▶ _Dataset excerpts_
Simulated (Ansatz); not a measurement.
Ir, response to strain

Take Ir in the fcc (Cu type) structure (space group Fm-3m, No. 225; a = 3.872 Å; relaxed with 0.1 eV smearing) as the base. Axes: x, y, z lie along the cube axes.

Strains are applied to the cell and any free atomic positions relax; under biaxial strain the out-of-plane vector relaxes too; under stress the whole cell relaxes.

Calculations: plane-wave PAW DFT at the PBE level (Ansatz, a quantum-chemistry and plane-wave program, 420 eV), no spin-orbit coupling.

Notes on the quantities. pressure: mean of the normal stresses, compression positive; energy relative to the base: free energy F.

▶ _Required action_
Your job is to set down the whole listing a second time, exactly.

▶ _Response area_
Simulated (Ansatz); not a measurement.
Ir, response to strain

Take Ir in the fcc (Cu type) structure (space group Fm-3m, No. 225; a = 3.872 Å; relaxed with 0.1 eV smearing) as the base. Axes: x, y, z lie along the cube axes.

Strains are applied to the cell and any free atomic positions relax; under biaxial strain the out-of-plane vector relaxes too; under stress the whole cell relaxes.

Calculations: plane-wave PAW DFT at the PBE level (Ansatz, a quantum-chemistry and plane-wave program, 420 eV), no spin-orbit coupling.

Notes on the quantities. pressure: mean of the normal stresses, compression positive; energy relative to the base: free energy F.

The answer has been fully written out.